——

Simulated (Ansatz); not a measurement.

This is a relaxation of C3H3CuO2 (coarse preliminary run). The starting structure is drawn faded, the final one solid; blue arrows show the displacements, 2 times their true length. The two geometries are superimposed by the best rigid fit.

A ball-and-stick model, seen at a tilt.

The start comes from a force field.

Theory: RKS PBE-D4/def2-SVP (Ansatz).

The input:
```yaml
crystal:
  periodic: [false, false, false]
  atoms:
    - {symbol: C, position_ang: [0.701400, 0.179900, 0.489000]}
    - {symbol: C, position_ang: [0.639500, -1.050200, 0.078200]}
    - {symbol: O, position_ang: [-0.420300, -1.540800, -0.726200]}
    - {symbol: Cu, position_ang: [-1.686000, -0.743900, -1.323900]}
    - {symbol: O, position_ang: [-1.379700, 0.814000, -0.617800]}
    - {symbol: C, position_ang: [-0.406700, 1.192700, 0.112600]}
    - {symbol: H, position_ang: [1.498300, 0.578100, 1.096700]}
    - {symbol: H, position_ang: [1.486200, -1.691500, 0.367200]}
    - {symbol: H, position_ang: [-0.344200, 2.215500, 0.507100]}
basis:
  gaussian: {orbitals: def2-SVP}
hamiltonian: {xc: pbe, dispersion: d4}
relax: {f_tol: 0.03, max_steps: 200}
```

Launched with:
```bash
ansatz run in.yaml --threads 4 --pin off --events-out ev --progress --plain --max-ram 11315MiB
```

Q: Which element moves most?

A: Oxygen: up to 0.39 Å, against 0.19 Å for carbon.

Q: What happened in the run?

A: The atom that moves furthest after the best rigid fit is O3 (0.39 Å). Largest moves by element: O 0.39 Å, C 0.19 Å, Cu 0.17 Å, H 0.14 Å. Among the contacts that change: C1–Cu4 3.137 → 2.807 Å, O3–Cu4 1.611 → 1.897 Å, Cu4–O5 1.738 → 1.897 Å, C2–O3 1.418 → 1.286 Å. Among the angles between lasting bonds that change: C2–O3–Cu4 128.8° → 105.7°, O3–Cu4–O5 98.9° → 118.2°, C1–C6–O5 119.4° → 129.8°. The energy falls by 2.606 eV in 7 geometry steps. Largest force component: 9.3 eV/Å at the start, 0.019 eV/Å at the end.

——

— Work instruction —
For the lines above, output exactly those from the line containing "This is a relaxation" through the line containing "Q: What happened in the run?", and skip the others.

— Result —
This is a relaxation of C3H3CuO2 (coarse preliminary run). The starting structure is drawn faded, the final one solid; blue arrows show the displacements, 2 times their true length. The two geometries are superimposed by the best rigid fit.

A ball-and-stick model, seen at a tilt.

The start comes from a force field.

Theory: RKS PBE-D4/def2-SVP (Ansatz).

The input:
```yaml
crystal:
  periodic: [false, false, false]
  atoms:
    - {symbol: C, position_ang: [0.701400, 0.179900, 0.489000]}
    - {symbol: C, position_ang: [0.639500, -1.050200, 0.078200]}
    - {symbol: O, position_ang: [-0.420300, -1.540800, -0.726200]}
    - {symbol: Cu, position_ang: [-1.686000, -0.743900, -1.323900]}
    - {symbol: O, position_ang: [-1.379700, 0.814000, -0.617800]}
    - {symbol: C, position_ang: [-0.406700, 1.192700, 0.112600]}
    - {symbol: H, position_ang: [1.498300, 0.578100, 1.096700]}
    - {symbol: H, position_ang: [1.486200, -1.691500, 0.367200]}
    - {symbol: H, position_ang: [-0.344200, 2.215500, 0.507100]}
basis:
  gaussian: {orbitals: def2-SVP}
hamiltonian: {xc: pbe, dispersion: d4}
relax: {f_tol: 0.03, max_steps: 200}
```

Launched with:
```bash
ansatz run in.yaml --threads 4 --pin off --events-out ev --progress --plain --max-ram 11315MiB
```

Q: Which element moves most?

A: Oxygen: up to 0.39 Å, against 0.19 Å for carbon.

Q: What happened in the run?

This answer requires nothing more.